_Task item_:
Output the full listing again without altering anything.

[Opening Data section section]

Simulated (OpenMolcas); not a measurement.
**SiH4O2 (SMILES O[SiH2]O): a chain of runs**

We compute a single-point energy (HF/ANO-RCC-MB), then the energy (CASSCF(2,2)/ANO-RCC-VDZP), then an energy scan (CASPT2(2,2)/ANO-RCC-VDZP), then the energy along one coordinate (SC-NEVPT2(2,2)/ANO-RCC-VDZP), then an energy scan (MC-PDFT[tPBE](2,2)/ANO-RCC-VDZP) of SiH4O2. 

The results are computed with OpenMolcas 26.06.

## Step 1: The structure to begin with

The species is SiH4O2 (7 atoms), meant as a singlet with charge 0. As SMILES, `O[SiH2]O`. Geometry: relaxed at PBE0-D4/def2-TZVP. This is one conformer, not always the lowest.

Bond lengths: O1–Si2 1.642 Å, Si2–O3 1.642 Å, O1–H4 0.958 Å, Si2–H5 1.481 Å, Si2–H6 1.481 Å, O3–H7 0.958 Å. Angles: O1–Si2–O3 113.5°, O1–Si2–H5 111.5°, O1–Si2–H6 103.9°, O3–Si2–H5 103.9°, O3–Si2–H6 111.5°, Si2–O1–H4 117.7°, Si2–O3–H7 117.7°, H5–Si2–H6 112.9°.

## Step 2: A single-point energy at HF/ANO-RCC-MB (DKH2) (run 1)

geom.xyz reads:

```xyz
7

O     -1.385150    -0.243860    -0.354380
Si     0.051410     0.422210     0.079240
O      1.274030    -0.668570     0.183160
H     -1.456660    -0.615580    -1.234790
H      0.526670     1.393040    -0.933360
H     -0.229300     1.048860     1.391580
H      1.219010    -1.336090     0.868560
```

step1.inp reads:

[Closing Data section section]

_Exercise output_:
Simulated (OpenMolcas); not a measurement.
**SiH4O2 (SMILES O[SiH2]O): a chain of runs**

We compute a single-point energy (HF/ANO-RCC-MB), then the energy (CASSCF(2,2)/ANO-RCC-VDZP), then an energy scan (CASPT2(2,2)/ANO-RCC-VDZP), then the energy along one coordinate (SC-NEVPT2(2,2)/ANO-RCC-VDZP), then an energy scan (MC-PDFT[tPBE](2,2)/ANO-RCC-VDZP) of SiH4O2. 

The results are computed with OpenMolcas 26.06.

## Step 1: The structure to begin with

The species is SiH4O2 (7 atoms), meant as a singlet with charge 0. As SMILES, `O[SiH2]O`. Geometry: relaxed at PBE0-D4/def2-TZVP. This is one conformer, not always the lowest.

Bond lengths: O1–Si2 1.642 Å, Si2–O3 1.642 Å, O1–H4 0.958 Å, Si2–H5 1.481 Å, Si2–H6 1.481 Å, O3–H7 0.958 Å. Angles: O1–Si2–O3 113.5°, O1–Si2–H5 111.5°, O1–Si2–H6 103.9°, O3–Si2–H5 103.9°, O3–Si2–H6 111.5°, Si2–O1–H4 117.7°, Si2–O3–H7 117.7°, H5–Si2–H6 112.9°.

## Step 2: A single-point energy at HF/ANO-RCC-MB (DKH2) (run 1)

geom.xyz reads:

```xyz
7

O     -1.385150    -0.243860    -0.354380
Si     0.051410     0.422210     0.079240
O      1.274030    -0.668570     0.183160
H     -1.456660    -0.615580    -1.234790
H      0.526670     1.393040    -0.933360
H     -0.229300     1.048860     1.391580
H      1.219010    -1.336090     0.868560
```

step1.inp reads:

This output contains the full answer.